WORK REQUEST — Give again the entries below exactly, beginning at the first line and ending at the line with "0.011 g of hydrous".

*** Begin section ***

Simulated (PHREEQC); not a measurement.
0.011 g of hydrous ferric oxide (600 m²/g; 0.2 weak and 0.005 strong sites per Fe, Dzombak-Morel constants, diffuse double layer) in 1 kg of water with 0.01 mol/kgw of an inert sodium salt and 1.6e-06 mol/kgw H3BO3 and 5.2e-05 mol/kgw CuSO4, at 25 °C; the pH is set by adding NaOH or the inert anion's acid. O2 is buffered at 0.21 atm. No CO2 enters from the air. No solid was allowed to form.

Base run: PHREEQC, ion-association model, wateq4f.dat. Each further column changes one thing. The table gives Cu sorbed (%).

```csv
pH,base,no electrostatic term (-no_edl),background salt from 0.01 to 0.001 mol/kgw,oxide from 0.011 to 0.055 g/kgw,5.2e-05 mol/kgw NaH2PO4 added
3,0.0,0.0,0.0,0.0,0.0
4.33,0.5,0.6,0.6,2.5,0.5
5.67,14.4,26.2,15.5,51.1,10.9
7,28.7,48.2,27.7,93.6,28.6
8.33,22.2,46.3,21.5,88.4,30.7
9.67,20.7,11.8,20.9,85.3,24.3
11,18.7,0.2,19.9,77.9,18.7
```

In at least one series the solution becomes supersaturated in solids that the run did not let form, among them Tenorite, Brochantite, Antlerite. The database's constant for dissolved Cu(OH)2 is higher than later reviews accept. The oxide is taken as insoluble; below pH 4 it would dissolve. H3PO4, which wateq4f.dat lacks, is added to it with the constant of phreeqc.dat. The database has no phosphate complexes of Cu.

*** End section ***

REPLY —
Simulated (PHREEQC); not a measurement.
0.011 g of hydrous ferric oxide (600 m²/g; 0.2 weak and 0.005 strong sites per Fe, Dzombak-Morel constants, diffuse double layer) in 1 kg of water with 0.01 mol/kgw of an inert sodium salt and 1.6e-06 mol/kgw H3BO3 and 5.2e-05 mol/kgw CuSO4, at 25 °C; the pH is set by adding NaOH or the inert anion's acid. O2 is buffered at 0.21 atm. No CO2 enters from the air. No solid was allowed to form.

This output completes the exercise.